* **STORED DATA**
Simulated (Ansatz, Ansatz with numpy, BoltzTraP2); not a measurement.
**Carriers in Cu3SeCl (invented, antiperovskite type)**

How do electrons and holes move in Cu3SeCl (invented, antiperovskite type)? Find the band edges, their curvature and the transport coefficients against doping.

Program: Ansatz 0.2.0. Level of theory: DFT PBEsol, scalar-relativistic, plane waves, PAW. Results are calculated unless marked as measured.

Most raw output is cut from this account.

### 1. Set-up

* **ACTIVITY**
Please copy out the records exactly as they appear.

* **WRITTEN RESPONSE**
Simulated (Ansatz, Ansatz with numpy, BoltzTraP2); not a measurement.
**Carriers in Cu3SeCl (invented, antiperovskite type)**

How do electrons and holes move in Cu3SeCl (invented, antiperovskite type)? Find the band edges, their curvature and the transport coefficients against doping.

Program: Ansatz 0.2.0. Level of theory: DFT PBEsol, scalar-relativistic, plane waves, PAW. Results are calculated unless marked as measured.

Most raw output is cut from this account.

### 1. Set-up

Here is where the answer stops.